Material provided -
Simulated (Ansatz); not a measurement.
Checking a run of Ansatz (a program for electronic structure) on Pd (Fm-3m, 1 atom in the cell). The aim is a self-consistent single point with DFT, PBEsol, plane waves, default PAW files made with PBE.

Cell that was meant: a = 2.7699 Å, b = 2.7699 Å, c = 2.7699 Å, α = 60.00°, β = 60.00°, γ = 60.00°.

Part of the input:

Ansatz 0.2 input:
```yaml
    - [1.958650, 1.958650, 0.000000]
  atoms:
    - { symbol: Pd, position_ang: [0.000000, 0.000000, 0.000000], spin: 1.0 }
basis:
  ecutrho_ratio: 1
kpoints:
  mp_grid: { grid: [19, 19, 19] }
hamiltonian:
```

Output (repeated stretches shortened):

Work task - An exact reproduction of the data is required. Leave nothing out.

Worked solution -
Simulated (Ansatz); not a measurement.
Checking a run of Ansatz (a program for electronic structure) on Pd (Fm-3m, 1 atom in the cell). The aim is a self-consistent single point with DFT, PBEsol, plane waves, default PAW files made with PBE.

Cell that was meant: a = 2.7699 Å, b = 2.7699 Å, c = 2.7699 Å, α = 60.00°, β = 60.00°, γ = 60.00°.

Part of the input:

Ansatz 0.2 input:
```yaml
    - [1.958650, 1.958650, 0.000000]
  atoms:
    - { symbol: Pd, position_ang: [0.000000, 0.000000, 0.000000], spin: 1.0 }
basis:
  ecutrho_ratio: 1
kpoints:
  mp_grid: { grid: [19, 19, 19] }
hamiltonian:
```

Output (repeated stretches shortened):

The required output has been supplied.